___ Extracted records ___

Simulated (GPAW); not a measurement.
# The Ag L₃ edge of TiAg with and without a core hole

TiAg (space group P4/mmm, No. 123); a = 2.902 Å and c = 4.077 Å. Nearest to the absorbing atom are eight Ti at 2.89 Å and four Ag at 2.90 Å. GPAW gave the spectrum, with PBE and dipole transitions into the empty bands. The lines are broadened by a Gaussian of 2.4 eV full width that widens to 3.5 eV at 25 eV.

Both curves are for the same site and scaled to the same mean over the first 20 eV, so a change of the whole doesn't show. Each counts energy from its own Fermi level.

___

◆ Work order ◆
Set the entries above down again, each one exactly as written.

◆ Reply ◆
Simulated (GPAW); not a measurement.
# The Ag L₃ edge of TiAg with and without a core hole

TiAg (space group P4/mmm, No. 123); a = 2.902 Å and c = 4.077 Å. Nearest to the absorbing atom are eight Ti at 2.89 Å and four Ag at 2.90 Å. GPAW gave the spectrum, with PBE and dipole transitions into the empty bands. The lines are broadened by a Gaussian of 2.4 eV full width that widens to 3.5 eV at 25 eV.

Both curves are for the same site and scaled to the same mean over the first 20 eV, so a change of the whole doesn't show. Each counts energy from its own Fermi level.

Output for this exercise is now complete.